====================

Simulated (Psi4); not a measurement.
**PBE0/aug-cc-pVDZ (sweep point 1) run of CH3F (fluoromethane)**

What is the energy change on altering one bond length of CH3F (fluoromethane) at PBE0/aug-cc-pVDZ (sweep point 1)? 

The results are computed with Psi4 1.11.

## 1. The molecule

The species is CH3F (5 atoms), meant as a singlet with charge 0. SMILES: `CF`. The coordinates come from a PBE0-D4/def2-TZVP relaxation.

====================

For this exercise, retype the entire listing exactly.

Simulated (Psi4); not a measurement.
**PBE0/aug-cc-pVDZ (sweep point 1) run of CH3F (fluoromethane)**

What is the energy change on altering one bond length of CH3F (fluoromethane) at PBE0/aug-cc-pVDZ (sweep point 1)? 

The results are computed with Psi4 1.11.

## 1. The molecule

The species is CH3F (5 atoms), meant as a singlet with charge 0. SMILES: `CF`. The coordinates come from a PBE0-D4/def2-TZVP relaxation.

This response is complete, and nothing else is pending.